Reproduce the top of the data verbatim, through and including the line that contains "(Cell as relaxed with PBE.)".

——
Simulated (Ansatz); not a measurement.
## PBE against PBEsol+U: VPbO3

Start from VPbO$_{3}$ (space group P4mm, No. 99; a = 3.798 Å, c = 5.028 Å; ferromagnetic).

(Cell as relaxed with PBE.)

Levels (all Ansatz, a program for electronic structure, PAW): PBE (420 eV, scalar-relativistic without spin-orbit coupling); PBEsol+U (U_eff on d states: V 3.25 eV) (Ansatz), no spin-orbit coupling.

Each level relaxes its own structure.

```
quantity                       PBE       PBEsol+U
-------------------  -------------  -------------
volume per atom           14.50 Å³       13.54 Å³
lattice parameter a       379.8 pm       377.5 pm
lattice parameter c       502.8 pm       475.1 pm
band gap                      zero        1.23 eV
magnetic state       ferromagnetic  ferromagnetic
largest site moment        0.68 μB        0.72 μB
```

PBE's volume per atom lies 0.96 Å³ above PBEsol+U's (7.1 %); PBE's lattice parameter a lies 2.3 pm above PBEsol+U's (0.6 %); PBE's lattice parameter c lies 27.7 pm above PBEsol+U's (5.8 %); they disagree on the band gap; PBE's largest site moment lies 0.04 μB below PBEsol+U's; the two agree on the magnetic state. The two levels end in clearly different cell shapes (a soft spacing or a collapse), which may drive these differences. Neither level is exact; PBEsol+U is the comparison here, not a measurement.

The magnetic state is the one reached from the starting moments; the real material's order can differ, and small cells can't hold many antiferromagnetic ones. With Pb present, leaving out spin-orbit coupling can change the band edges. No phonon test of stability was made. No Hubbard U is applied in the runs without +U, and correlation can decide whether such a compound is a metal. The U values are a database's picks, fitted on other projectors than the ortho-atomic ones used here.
——

Answer area:
Simulated (Ansatz); not a measurement.
## PBE against PBEsol+U: VPbO3

Start from VPbO$_{3}$ (space group P4mm, No. 99; a = 3.798 Å, c = 5.028 Å; ferromagnetic).

(Cell as relaxed with PBE.)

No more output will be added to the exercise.